Set down exactly the entries below, beginning at their first line and ending at the line with "the first run**".

• **Source material**
==================================================
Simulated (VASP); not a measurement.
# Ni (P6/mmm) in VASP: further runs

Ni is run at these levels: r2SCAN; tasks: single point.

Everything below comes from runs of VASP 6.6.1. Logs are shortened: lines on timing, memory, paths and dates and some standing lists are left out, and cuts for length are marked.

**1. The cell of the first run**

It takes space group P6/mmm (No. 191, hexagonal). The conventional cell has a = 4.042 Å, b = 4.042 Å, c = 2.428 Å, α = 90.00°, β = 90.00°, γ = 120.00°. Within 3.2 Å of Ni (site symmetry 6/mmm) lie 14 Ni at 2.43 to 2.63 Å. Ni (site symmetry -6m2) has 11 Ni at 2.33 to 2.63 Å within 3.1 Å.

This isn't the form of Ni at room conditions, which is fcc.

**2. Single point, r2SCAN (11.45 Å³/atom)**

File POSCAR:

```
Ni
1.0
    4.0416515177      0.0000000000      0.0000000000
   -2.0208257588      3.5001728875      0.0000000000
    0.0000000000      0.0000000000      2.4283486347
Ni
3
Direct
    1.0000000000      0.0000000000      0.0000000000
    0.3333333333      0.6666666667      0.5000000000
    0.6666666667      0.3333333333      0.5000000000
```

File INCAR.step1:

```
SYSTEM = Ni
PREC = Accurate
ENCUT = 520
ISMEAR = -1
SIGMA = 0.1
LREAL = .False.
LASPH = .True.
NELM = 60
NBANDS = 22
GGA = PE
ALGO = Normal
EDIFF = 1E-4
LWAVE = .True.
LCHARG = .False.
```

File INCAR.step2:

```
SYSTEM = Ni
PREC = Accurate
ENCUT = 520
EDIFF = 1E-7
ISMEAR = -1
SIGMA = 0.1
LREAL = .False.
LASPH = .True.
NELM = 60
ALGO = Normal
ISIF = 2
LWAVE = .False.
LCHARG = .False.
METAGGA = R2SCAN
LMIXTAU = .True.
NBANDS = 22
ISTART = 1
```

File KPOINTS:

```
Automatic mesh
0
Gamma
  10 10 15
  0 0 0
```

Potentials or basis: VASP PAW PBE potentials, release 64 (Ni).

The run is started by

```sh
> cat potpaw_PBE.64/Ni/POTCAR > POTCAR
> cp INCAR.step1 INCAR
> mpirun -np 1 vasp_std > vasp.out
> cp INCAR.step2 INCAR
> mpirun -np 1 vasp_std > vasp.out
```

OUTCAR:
==================================================

• **Exercise answer**
Simulated (VASP); not a measurement.
# Ni (P6/mmm) in VASP: further runs

Ni is run at these levels: r2SCAN; tasks: single point.

Everything below comes from runs of VASP 6.6.1. Logs are shortened: lines on timing, memory, paths and dates and some standing lists are left out, and cuts for length are marked.

**1. The cell of the first run**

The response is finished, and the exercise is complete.